### [WORK TASK]
Take the data from its first line. Print each line exactly until the line containing "did it change?" has been printed too.

### [DATA SHOWN]
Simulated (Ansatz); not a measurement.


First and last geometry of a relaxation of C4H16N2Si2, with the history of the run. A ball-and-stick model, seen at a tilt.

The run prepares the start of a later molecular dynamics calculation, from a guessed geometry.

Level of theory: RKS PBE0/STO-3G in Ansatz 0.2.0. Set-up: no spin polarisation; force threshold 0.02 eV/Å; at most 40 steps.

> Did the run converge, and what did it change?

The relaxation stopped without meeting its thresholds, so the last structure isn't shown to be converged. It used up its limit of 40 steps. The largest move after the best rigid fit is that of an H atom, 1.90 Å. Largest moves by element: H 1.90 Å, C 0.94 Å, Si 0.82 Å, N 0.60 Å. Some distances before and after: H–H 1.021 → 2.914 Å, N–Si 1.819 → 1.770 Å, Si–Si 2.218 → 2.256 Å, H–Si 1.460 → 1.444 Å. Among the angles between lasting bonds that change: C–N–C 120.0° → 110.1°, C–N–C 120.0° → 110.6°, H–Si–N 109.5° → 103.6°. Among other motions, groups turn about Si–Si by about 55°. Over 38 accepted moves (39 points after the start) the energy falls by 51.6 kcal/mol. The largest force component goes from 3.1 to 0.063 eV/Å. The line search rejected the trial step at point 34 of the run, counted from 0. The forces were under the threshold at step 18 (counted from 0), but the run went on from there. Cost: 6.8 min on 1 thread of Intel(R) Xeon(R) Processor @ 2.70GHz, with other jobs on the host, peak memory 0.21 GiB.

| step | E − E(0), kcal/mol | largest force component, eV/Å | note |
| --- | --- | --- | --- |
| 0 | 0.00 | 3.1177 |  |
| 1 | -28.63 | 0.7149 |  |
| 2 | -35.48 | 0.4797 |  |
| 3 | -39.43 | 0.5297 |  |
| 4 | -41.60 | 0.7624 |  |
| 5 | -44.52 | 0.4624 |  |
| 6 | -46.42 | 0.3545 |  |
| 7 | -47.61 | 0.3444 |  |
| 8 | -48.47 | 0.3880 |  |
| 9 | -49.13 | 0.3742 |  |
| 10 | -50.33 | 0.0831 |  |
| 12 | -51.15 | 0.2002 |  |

### [ANSWER AREA]
Simulated (Ansatz); not a measurement.


First and last geometry of a relaxation of C4H16N2Si2, with the history of the run. A ball-and-stick model, seen at a tilt.

The run prepares the start of a later molecular dynamics calculation, from a guessed geometry.

Level of theory: RKS PBE0/STO-3G in Ansatz 0.2.0. Set-up: no spin polarisation; force threshold 0.02 eV/Å; at most 40 steps.

> Did the run converge, and what did it change?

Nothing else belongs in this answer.